■ **Work item**:
Your response should be the complete listing, copied exactly.

□ □ □ □ □ □ □

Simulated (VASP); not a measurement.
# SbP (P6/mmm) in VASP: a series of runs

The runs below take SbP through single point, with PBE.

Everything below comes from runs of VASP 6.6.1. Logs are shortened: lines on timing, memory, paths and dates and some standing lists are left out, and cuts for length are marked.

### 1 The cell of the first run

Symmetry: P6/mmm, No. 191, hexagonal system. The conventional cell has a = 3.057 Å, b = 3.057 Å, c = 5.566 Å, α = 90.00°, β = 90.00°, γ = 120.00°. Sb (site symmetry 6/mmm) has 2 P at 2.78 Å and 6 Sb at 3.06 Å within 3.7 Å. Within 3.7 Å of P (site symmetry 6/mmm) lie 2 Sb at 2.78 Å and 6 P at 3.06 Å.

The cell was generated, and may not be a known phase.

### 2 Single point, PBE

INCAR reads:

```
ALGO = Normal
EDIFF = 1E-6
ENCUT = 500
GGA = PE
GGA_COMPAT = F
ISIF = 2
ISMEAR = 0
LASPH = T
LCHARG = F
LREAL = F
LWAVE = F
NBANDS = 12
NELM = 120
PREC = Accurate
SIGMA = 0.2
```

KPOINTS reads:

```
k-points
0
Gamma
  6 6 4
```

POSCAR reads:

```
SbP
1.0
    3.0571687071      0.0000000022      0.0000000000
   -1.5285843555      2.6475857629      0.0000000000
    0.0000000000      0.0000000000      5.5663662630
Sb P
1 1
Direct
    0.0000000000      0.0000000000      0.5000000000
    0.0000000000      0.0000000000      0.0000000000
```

□ □ □ □ □ □ □

■ **Response**:
Simulated (VASP); not a measurement.
# SbP (P6/mmm) in VASP: a series of runs

The runs below take SbP through single point, with PBE.

Everything below comes from runs of VASP 6.6.1. Logs are shortened: lines on timing, memory, paths and dates and some standing lists are left out, and cuts for length are marked.

### 1 The cell of the first run

Symmetry: P6/mmm, No. 191, hexagonal system. The conventional cell has a = 3.057 Å, b = 3.057 Å, c = 5.566 Å, α = 90.00°, β = 90.00°, γ = 120.00°. Sb (site symmetry 6/mmm) has 2 P at 2.78 Å and 6 Sb at 3.06 Å within 3.7 Å. Within 3.7 Å of P (site symmetry 6/mmm) lie 2 Sb at 2.78 Å and 6 P at 3.06 Å.

The cell was generated, and may not be a known phase.

### 2 Single point, PBE

INCAR reads:

```
ALGO = Normal
EDIFF = 1E-6
ENCUT = 500
GGA = PE
GGA_COMPAT = F
ISIF = 2
ISMEAR = 0
LASPH = T
LCHARG = F
LREAL = F
LWAVE = F
NBANDS = 12
NELM = 120
PREC = Accurate
SIGMA = 0.2
```

KPOINTS reads:

```
k-points
0
Gamma
  6 6 4
```

POSCAR reads:

```
SbP
1.0
    3.0571687071      0.0000000022      0.0000000000
   -1.5285843555      2.6475857629      0.0000000000
    0.0000000000      0.0000000000      5.5663662630
Sb P
1 1
Direct
    0.0000000000      0.0000000000      0.5000000000
    0.0000000000      0.0000000000      0.0000000000
```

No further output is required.